» Entries supplied:
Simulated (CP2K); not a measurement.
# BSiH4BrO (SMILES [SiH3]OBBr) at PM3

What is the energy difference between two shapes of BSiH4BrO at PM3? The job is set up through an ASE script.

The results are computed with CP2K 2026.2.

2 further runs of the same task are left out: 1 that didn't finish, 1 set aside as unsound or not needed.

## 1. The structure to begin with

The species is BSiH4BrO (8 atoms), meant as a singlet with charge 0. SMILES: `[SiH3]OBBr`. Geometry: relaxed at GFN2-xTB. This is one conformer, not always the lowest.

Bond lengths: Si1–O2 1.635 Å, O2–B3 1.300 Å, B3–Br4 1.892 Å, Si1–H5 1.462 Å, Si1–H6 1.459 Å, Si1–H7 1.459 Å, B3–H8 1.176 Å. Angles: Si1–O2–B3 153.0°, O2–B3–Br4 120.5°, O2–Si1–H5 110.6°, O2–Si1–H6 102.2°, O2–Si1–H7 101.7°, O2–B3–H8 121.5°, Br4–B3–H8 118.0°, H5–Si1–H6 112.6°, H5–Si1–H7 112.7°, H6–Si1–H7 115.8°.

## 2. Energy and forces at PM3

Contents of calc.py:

» Work order: After locating the line with "# BSiH4BrO (SMILES [SiH3]OBBr) at PM3" in the material above, return it and each line after it exactly, ending at the line with "## 2. Energy and forces at PM3".

» Your solution:
# BSiH4BrO (SMILES [SiH3]OBBr) at PM3

What is the energy difference between two shapes of BSiH4BrO at PM3? The job is set up through an ASE script.

The results are computed with CP2K 2026.2.

2 further runs of the same task are left out: 1 that didn't finish, 1 set aside as unsound or not needed.

## 1. The structure to begin with

The species is BSiH4BrO (8 atoms), meant as a singlet with charge 0. SMILES: `[SiH3]OBBr`. Geometry: relaxed at GFN2-xTB. This is one conformer, not always the lowest.

Bond lengths: Si1–O2 1.635 Å, O2–B3 1.300 Å, B3–Br4 1.892 Å, Si1–H5 1.462 Å, Si1–H6 1.459 Å, Si1–H7 1.459 Å, B3–H8 1.176 Å. Angles: Si1–O2–B3 153.0°, O2–B3–Br4 120.5°, O2–Si1–H5 110.6°, O2–Si1–H6 102.2°, O2–Si1–H7 101.7°, O2–B3–H8 121.5°, Br4–B3–H8 118.0°, H5–Si1–H6 112.6°, H5–Si1–H7 112.7°, H6–Si1–H7 115.8°.

## 2. Energy and forces at PM3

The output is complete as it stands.